-- Opening Marker --

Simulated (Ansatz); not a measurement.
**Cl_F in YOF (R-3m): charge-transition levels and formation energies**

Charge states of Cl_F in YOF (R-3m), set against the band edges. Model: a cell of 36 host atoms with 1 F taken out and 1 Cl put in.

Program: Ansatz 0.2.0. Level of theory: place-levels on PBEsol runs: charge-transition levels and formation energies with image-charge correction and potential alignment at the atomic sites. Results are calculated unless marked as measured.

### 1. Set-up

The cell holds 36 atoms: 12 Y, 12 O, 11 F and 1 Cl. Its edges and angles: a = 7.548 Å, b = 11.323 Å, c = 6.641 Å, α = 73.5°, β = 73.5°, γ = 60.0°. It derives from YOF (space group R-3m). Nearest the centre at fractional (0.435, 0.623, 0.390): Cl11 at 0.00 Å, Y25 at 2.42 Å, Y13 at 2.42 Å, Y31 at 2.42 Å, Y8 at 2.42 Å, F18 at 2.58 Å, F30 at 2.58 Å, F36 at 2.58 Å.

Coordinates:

-- Closing Marker --

### Brief
Above are the records; please copy exactly their first line and each line after it through the line containing "The cell holds", and no line after that.

### Response area
Simulated (Ansatz); not a measurement.
**Cl_F in YOF (R-3m): charge-transition levels and formation energies**

Charge states of Cl_F in YOF (R-3m), set against the band edges. Model: a cell of 36 host atoms with 1 F taken out and 1 Cl put in.

Program: Ansatz 0.2.0. Level of theory: place-levels on PBEsol runs: charge-transition levels and formation energies with image-charge correction and potential alignment at the atomic sites. Results are calculated unless marked as measured.

### 1. Set-up

The cell holds 36 atoms: 12 Y, 12 O, 11 F and 1 Cl. Its edges and angles: a = 7.548 Å, b = 11.323 Å, c = 6.641 Å, α = 73.5°, β = 73.5°, γ = 60.0°. It derives from YOF (space group R-3m). Nearest the centre at fractional (0.435, 0.623, 0.390): Cl11 at 0.00 Å, Y25 at 2.42 Å, Y13 at 2.42 Å, Y31 at 2.42 Å, Y8 at 2.42 Å, F18 at 2.58 Å, F30 at 2.58 Å, F36 at 2.58 Å.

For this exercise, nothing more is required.